## Work item
Could you restate word for word every line of the records below, from the first one to the one holding "## Step 2: The code"?

## Listed entries
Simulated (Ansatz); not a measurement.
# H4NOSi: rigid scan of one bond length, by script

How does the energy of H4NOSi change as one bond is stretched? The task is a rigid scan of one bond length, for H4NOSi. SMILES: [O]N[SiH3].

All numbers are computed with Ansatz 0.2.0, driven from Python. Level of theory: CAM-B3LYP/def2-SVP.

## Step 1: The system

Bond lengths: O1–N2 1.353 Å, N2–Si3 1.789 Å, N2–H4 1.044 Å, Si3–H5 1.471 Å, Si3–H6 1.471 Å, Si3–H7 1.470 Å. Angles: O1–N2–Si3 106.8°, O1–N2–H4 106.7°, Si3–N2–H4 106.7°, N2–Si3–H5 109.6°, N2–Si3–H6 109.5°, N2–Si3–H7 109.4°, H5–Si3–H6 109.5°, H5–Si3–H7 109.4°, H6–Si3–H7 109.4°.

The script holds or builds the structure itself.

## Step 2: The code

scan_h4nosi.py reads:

## Reply
Simulated (Ansatz); not a measurement.
# H4NOSi: rigid scan of one bond length, by script

How does the energy of H4NOSi change as one bond is stretched? The task is a rigid scan of one bond length, for H4NOSi. SMILES: [O]N[SiH3].

All numbers are computed with Ansatz 0.2.0, driven from Python. Level of theory: CAM-B3LYP/def2-SVP.

## Step 1: The system

Bond lengths: O1–N2 1.353 Å, N2–Si3 1.789 Å, N2–H4 1.044 Å, Si3–H5 1.471 Å, Si3–H6 1.471 Å, Si3–H7 1.470 Å. Angles: O1–N2–Si3 106.8°, O1–N2–H4 106.7°, Si3–N2–H4 106.7°, N2–Si3–H5 109.6°, N2–Si3–H6 109.5°, N2–Si3–H7 109.4°, H5–Si3–H6 109.5°, H5–Si3–H7 109.4°, H6–Si3–H7 109.4°.

The script holds or builds the structure itself.

## Step 2: The code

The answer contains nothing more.